--- Assignment ---
Output all the data exactly as it appears below.

--- Provided information ---
§ §

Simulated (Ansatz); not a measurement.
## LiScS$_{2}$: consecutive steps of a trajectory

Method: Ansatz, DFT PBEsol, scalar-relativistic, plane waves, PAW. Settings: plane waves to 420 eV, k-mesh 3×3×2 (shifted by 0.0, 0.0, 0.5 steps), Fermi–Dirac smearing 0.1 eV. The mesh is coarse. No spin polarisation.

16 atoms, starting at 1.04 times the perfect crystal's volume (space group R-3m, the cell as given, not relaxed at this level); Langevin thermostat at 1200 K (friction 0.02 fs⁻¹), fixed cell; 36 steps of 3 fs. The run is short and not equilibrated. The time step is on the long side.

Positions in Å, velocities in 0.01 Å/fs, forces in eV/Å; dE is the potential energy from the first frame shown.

§ §

--- Task answer ---
Simulated (Ansatz); not a measurement.
## LiScS$_{2}$: consecutive steps of a trajectory

Method: Ansatz, DFT PBEsol, scalar-relativistic, plane waves, PAW. Settings: plane waves to 420 eV, k-mesh 3×3×2 (shifted by 0.0, 0.0, 0.5 steps), Fermi–Dirac smearing 0.1 eV. The mesh is coarse. No spin polarisation.

16 atoms, starting at 1.04 times the perfect crystal's volume (space group R-3m, the cell as given, not relaxed at this level); Langevin thermostat at 1200 K (friction 0.02 fs⁻¹), fixed cell; 36 steps of 3 fs. The run is short and not equilibrated. The time step is on the long side.

Positions in Å, velocities in 0.01 Å/fs, forces in eV/Å; dE is the potential energy from the first frame shown.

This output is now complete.